Reproduce, please, only the lines from the first line below to the line containing "Question: Identify which", inclusive.

__RECORDS SHOWN__:
—————

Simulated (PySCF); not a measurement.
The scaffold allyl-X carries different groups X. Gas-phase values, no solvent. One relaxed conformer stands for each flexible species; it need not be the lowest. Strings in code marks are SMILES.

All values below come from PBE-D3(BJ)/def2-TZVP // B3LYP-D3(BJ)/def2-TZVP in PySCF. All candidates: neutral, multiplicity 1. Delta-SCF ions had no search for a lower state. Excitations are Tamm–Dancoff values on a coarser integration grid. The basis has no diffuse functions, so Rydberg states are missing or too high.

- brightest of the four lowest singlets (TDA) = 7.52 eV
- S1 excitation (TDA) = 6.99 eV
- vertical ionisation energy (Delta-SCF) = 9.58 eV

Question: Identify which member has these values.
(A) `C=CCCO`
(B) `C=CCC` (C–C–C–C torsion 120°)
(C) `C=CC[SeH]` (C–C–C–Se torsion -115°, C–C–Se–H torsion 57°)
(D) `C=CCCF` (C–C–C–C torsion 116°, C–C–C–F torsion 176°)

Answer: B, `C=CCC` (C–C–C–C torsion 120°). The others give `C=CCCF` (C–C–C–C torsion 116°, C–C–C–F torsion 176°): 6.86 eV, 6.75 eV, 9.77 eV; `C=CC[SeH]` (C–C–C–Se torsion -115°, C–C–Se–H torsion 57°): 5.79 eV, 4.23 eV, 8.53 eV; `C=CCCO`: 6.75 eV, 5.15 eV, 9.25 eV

—————

__EXERCISE SOLUTION__:
Simulated (PySCF); not a measurement.
The scaffold allyl-X carries different groups X. Gas-phase values, no solvent. One relaxed conformer stands for each flexible species; it need not be the lowest. Strings in code marks are SMILES.

All values below come from PBE-D3(BJ)/def2-TZVP // B3LYP-D3(BJ)/def2-TZVP in PySCF. All candidates: neutral, multiplicity 1. Delta-SCF ions had no search for a lower state. Excitations are Tamm–Dancoff values on a coarser integration grid. The basis has no diffuse functions, so Rydberg states are missing or too high.

- brightest of the four lowest singlets (TDA) = 7.52 eV
- S1 excitation (TDA) = 6.99 eV
- vertical ionisation energy (Delta-SCF) = 9.58 eV

Question: Identify which member has these values.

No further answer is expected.